--

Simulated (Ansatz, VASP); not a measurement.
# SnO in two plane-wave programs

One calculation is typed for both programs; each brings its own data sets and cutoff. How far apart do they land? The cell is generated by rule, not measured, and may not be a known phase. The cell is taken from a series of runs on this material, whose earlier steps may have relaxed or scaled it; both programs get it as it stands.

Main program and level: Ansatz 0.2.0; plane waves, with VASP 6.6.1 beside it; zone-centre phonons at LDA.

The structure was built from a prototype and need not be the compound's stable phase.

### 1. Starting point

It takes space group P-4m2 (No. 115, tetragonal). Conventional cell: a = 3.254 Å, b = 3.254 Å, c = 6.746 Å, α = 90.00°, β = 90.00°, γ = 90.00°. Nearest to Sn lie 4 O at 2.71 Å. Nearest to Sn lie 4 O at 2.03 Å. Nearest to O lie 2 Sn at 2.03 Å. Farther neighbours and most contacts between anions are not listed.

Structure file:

--

◆ Work item
Could you reproduce every line of the listing exactly?

◆ Response area
Simulated (Ansatz, VASP); not a measurement.
# SnO in two plane-wave programs

One calculation is typed for both programs; each brings its own data sets and cutoff. How far apart do they land? The cell is generated by rule, not measured, and may not be a known phase. The cell is taken from a series of runs on this material, whose earlier steps may have relaxed or scaled it; both programs get it as it stands.

Main program and level: Ansatz 0.2.0; plane waves, with VASP 6.6.1 beside it; zone-centre phonons at LDA.

The structure was built from a prototype and need not be the compound's stable phase.

### 1. Starting point

It takes space group P-4m2 (No. 115, tetragonal). Conventional cell: a = 3.254 Å, b = 3.254 Å, c = 6.746 Å, α = 90.00°, β = 90.00°, γ = 90.00°. Nearest to Sn lie 4 O at 2.71 Å. Nearest to Sn lie 4 O at 2.03 Å. Nearest to O lie 2 Sn at 2.03 Å. Farther neighbours and most contacts between anions are not listed.

Structure file:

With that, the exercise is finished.